— Activity —
In the records below, the line with "Photoelectron survey of K₃GaF₆" opens the range and the line with "Conditions: photon energy" closes it; print that range exactly and nothing else.

-------

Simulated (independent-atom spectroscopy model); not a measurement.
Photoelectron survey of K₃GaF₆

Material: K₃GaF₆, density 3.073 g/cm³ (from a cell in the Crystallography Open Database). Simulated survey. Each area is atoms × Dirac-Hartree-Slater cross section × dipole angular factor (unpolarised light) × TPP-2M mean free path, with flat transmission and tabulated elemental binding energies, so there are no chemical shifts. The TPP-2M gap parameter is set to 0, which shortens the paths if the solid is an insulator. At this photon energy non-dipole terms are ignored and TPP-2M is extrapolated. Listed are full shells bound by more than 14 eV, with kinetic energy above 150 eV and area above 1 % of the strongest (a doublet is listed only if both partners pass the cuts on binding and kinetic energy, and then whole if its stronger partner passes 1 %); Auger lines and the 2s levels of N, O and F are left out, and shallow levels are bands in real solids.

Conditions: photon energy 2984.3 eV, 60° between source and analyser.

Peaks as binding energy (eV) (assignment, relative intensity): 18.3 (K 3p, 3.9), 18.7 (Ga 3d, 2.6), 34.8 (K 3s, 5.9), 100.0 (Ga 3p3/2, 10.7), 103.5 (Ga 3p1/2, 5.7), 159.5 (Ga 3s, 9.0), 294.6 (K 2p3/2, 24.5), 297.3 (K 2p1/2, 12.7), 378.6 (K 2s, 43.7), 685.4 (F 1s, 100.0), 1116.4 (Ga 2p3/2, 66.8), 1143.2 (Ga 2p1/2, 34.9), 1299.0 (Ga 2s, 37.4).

-------

— Exercise output —
Photoelectron survey of K₃GaF₆

Material: K₃GaF₆, density 3.073 g/cm³ (from a cell in the Crystallography Open Database). Simulated survey. Each area is atoms × Dirac-Hartree-Slater cross section × dipole angular factor (unpolarised light) × TPP-2M mean free path, with flat transmission and tabulated elemental binding energies, so there are no chemical shifts. The TPP-2M gap parameter is set to 0, which shortens the paths if the solid is an insulator. At this photon energy non-dipole terms are ignored and TPP-2M is extrapolated. Listed are full shells bound by more than 14 eV, with kinetic energy above 150 eV and area above 1 % of the strongest (a doublet is listed only if both partners pass the cuts on binding and kinetic energy, and then whole if its stronger partner passes 1 %); Auger lines and the 2s levels of N, O and F are left out, and shallow levels are bands in real solids.

Conditions: photon energy 2984.3 eV, 60° between source and analyser.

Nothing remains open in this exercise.